Could you repeat the entries below word for word, leaving nothing out?

┌─ Exercise data

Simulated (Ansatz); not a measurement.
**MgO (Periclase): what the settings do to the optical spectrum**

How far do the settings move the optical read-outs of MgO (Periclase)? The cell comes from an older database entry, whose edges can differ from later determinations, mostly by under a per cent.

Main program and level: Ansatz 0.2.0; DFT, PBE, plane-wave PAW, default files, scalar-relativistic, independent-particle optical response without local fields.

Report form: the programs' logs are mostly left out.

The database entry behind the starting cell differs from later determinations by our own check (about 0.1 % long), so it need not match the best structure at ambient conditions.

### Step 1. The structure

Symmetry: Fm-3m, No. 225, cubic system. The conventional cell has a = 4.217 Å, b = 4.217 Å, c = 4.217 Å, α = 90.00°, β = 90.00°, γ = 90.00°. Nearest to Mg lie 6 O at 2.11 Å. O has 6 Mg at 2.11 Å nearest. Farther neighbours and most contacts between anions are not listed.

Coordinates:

└─

[Worked solution]
Simulated (Ansatz); not a measurement.
**MgO (Periclase): what the settings do to the optical spectrum**

How far do the settings move the optical read-outs of MgO (Periclase)? The cell comes from an older database entry, whose edges can differ from later determinations, mostly by under a per cent.

Main program and level: Ansatz 0.2.0; DFT, PBE, plane-wave PAW, default files, scalar-relativistic, independent-particle optical response without local fields.

Report form: the programs' logs are mostly left out.

The database entry behind the starting cell differs from later determinations by our own check (about 0.1 % long), so it need not match the best structure at ambient conditions.

### Step 1. The structure

Symmetry: Fm-3m, No. 225, cubic system. The conventional cell has a = 4.217 Å, b = 4.217 Å, c = 4.217 Å, α = 90.00°, β = 90.00°, γ = 90.00°. Nearest to Mg lie 6 O at 2.11 Å. O has 6 Mg at 2.11 Å nearest. Farther neighbours and most contacts between anions are not listed.

Coordinates:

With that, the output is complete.